*** Opening of DATA PROVIDED ***
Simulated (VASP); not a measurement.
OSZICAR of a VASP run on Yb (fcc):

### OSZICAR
*** Close of DATA PROVIDED ***

ACTIVITY:
May I have the entries returned exactly, with every line in place?

TASK ANSWER:
Simulated (VASP); not a measurement.
OSZICAR of a VASP run on Yb (fcc):

### OSZICAR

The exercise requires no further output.